◆ **Task item**: Nothing below is to be printed except the lines between the line holding "## Ion backscattering of SrSiNi" and the line holding "Q: How do the", inclusive, each exactly as it appears.

◆ **Entries shown**:
▼
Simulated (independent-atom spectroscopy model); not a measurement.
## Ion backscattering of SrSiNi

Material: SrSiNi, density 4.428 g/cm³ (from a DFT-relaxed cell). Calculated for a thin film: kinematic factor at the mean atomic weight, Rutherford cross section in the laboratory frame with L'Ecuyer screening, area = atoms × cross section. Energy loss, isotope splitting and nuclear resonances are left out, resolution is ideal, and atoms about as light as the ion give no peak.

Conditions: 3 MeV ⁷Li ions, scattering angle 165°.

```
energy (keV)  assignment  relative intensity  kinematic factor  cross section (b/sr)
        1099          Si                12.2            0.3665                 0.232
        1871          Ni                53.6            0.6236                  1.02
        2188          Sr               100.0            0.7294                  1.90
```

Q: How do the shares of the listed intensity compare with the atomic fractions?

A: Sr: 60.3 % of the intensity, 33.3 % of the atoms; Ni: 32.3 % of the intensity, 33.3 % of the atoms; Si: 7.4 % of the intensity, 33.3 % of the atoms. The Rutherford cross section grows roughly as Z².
▲

◆ **Task answer**:
## Ion backscattering of SrSiNi

Material: SrSiNi, density 4.428 g/cm³ (from a DFT-relaxed cell). Calculated for a thin film: kinematic factor at the mean atomic weight, Rutherford cross section in the laboratory frame with L'Ecuyer screening, area = atoms × cross section. Energy loss, isotope splitting and nuclear resonances are left out, resolution is ideal, and atoms about as light as the ion give no peak.

Conditions: 3 MeV ⁷Li ions, scattering angle 165°.

```
energy (keV)  assignment  relative intensity  kinematic factor  cross section (b/sr)
        1099          Si                12.2            0.3665                 0.232
        1871          Ni                53.6            0.6236                  1.02
        2188          Sr               100.0            0.7294                  1.90
```

Q: How do the shares of the listed intensity compare with the atomic fractions?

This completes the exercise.